» MATERIAL PROVIDED
+ + + +
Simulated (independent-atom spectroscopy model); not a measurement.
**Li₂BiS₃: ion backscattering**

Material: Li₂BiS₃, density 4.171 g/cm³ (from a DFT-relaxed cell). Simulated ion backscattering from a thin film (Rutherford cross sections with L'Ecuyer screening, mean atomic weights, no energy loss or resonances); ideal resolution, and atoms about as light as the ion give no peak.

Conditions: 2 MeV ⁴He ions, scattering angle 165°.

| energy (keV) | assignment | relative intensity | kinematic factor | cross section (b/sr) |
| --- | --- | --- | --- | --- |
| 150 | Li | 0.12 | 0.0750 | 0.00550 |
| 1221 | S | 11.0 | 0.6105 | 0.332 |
+ + + +

Return each entry exactly. Leave none out.

Simulated (independent-atom spectroscopy model); not a measurement.
**Li₂BiS₃: ion backscattering**

Material: Li₂BiS₃, density 4.171 g/cm³ (from a DFT-relaxed cell). Simulated ion backscattering from a thin film (Rutherford cross sections with L'Ecuyer screening, mean atomic weights, no energy loss or resonances); ideal resolution, and atoms about as light as the ion give no peak.

Conditions: 2 MeV ⁴He ions, scattering angle 165°.

| energy (keV) | assignment | relative intensity | kinematic factor | cross section (b/sr) |
| --- | --- | --- | --- | --- |
| 150 | Li | 0.12 | 0.0750 | 0.00550 |
| 1221 | S | 11.0 | 0.6105 | 0.332 |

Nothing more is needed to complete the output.